Requirement: Output, word for word, every line from the start of the listing down to and including the line that contains "- shift of the"; include nothing else.

Data provided:
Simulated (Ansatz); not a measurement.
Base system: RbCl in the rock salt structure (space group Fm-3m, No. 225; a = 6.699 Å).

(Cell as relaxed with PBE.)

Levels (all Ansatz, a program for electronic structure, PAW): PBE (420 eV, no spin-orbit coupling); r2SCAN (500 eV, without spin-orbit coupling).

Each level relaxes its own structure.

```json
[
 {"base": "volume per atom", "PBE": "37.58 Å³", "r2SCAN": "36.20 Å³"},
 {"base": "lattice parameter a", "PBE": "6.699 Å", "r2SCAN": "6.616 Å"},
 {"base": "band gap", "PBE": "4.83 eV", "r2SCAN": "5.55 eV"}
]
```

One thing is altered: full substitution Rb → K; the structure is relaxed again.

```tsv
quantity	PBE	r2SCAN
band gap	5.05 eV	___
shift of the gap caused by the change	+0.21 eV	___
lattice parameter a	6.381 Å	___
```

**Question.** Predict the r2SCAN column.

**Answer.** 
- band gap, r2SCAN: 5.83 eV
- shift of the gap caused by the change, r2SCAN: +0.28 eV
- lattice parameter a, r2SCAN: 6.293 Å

Exercise answer:
Simulated (Ansatz); not a measurement.
Base system: RbCl in the rock salt structure (space group Fm-3m, No. 225; a = 6.699 Å).

(Cell as relaxed with PBE.)

Levels (all Ansatz, a program for electronic structure, PAW): PBE (420 eV, no spin-orbit coupling); r2SCAN (500 eV, without spin-orbit coupling).

Each level relaxes its own structure.

```json
[
 {"base": "volume per atom", "PBE": "37.58 Å³", "r2SCAN": "36.20 Å³"},
 {"base": "lattice parameter a", "PBE": "6.699 Å", "r2SCAN": "6.616 Å"},
 {"base": "band gap", "PBE": "4.83 eV", "r2SCAN": "5.55 eV"}
]
```

One thing is altered: full substitution Rb → K; the structure is relaxed again.

```tsv
quantity	PBE	r2SCAN
band gap	5.05 eV	___
shift of the gap caused by the change	+0.21 eV	___
lattice parameter a	6.381 Å	___
```

**Question.** Predict the r2SCAN column.

**Answer.** 
- band gap, r2SCAN: 5.83 eV
- shift of the gap caused by the change, r2SCAN: +0.28 eV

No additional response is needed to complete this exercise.